◆ **INFORMATION PROVIDED**
▽
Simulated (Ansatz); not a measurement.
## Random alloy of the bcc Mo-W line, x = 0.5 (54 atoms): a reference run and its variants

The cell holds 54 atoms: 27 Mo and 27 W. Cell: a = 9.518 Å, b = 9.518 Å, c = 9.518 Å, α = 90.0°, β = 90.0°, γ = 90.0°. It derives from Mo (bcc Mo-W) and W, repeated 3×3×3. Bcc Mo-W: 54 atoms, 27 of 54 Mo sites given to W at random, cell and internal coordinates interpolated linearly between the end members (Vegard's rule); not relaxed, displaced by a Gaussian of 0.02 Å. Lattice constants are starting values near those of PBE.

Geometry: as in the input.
△

Your answer must contain every line of the records, exactly.

◆ **ANSWER AREA**
Simulated (Ansatz); not a measurement.
## Random alloy of the bcc Mo-W line, x = 0.5 (54 atoms): a reference run and its variants

The cell holds 54 atoms: 27 Mo and 27 W. Cell: a = 9.518 Å, b = 9.518 Å, c = 9.518 Å, α = 90.0°, β = 90.0°, γ = 90.0°. It derives from Mo (bcc Mo-W) and W, repeated 3×3×3. Bcc Mo-W: 54 atoms, 27 of 54 Mo sites given to W at random, cell and internal coordinates interpolated linearly between the end members (Vegard's rule); not relaxed, displaced by a Gaussian of 0.02 Å. Lattice constants are starting values near those of PBE.

Geometry: as in the input.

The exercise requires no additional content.